[Source material Boundary: Start]
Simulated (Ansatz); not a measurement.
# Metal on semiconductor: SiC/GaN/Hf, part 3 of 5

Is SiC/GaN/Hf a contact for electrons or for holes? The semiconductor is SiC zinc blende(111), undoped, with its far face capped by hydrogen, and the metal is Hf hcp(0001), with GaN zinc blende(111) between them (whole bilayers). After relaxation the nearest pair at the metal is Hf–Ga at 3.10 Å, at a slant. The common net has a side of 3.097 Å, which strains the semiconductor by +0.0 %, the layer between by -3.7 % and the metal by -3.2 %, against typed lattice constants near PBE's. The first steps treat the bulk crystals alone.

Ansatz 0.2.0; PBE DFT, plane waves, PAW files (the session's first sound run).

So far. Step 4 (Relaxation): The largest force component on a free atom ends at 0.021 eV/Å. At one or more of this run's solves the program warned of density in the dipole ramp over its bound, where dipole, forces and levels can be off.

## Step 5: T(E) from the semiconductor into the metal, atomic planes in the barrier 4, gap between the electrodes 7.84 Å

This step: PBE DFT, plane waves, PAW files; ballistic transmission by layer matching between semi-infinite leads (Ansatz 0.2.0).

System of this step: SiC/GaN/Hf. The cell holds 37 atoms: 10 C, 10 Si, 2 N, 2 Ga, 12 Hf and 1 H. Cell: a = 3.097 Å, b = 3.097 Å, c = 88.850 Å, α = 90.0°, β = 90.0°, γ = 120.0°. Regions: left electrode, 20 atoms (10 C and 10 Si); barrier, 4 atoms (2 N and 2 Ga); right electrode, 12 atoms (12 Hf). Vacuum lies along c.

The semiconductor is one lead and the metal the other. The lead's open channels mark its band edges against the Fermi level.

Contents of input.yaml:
[Source material Boundary: End]

Could you retype exactly the lines from the first one of the records through the line containing "# Metal on semiconductor: SiC/GaN/Hf, part", both included, and nothing more?

Answer space:
Simulated (Ansatz); not a measurement.
# Metal on semiconductor: SiC/GaN/Hf, part 3 of 5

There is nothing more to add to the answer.